§ **Dataset content**:

§

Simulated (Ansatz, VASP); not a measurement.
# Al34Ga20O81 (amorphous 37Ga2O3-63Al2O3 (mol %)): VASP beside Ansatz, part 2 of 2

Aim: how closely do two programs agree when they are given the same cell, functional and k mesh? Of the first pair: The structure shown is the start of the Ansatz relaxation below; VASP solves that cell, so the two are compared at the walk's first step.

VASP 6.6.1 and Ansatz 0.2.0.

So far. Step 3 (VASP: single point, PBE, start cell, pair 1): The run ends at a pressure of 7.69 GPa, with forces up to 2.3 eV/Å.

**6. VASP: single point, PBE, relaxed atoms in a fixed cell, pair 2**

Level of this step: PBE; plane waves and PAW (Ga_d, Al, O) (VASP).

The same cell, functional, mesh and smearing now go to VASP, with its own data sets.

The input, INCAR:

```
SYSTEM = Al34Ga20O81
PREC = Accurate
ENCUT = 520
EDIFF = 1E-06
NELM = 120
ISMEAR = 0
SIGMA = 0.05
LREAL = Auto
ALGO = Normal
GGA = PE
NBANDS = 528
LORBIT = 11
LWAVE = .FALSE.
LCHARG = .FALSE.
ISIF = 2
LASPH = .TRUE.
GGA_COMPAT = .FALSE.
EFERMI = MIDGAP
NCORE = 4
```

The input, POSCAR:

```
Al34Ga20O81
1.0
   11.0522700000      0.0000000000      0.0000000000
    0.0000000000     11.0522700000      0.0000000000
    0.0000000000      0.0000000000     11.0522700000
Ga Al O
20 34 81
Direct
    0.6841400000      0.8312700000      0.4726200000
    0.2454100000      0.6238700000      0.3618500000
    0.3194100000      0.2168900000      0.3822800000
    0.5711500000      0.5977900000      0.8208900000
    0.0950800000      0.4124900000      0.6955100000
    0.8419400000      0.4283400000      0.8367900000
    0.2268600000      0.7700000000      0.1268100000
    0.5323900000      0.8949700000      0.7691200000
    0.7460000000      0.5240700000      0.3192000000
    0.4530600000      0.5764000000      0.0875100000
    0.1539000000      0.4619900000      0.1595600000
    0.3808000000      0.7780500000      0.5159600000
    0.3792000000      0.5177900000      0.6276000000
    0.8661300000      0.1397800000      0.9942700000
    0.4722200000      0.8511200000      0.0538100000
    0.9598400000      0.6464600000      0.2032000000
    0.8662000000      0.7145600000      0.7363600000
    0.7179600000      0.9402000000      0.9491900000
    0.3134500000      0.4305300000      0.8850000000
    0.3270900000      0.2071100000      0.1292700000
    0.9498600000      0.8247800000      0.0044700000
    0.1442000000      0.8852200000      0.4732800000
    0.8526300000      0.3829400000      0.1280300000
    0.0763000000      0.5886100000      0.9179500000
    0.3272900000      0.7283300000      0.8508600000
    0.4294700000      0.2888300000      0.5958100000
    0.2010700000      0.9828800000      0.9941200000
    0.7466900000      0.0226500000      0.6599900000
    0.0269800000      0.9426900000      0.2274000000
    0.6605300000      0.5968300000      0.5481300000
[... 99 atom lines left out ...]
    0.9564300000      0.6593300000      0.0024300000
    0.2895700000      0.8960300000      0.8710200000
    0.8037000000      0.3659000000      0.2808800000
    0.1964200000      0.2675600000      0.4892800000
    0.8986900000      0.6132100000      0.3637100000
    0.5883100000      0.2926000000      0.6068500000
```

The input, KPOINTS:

§

§ **Required action**:
Your task is to restate, word for word, the lines from the beginning of the records to the line with "# Al34Ga20O81 (amorphous", inclusive.

§ **Exercise result**:
Simulated (Ansatz, VASP); not a measurement.
# Al34Ga20O81 (amorphous 37Ga2O3-63Al2O3 (mol %)): VASP beside Ansatz, part 2 of 2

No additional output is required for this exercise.